------ Entries shown

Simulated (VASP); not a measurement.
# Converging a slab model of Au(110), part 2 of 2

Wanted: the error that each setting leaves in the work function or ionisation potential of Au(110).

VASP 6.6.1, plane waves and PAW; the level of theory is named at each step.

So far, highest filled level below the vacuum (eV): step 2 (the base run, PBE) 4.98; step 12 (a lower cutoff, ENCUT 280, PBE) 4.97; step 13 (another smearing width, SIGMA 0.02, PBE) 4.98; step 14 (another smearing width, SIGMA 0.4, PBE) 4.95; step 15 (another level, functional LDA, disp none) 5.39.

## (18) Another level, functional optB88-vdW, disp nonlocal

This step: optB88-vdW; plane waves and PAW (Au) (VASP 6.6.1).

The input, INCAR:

------------

- [Work request]
Repeat exactly the lines of the data from the first one through the line with "VASP 6.6.1, plane", both of them included.

- [Solution]
Simulated (VASP); not a measurement.
# Converging a slab model of Au(110), part 2 of 2

Wanted: the error that each setting leaves in the work function or ionisation potential of Au(110).

VASP 6.6.1, plane waves and PAW; the level of theory is named at each step.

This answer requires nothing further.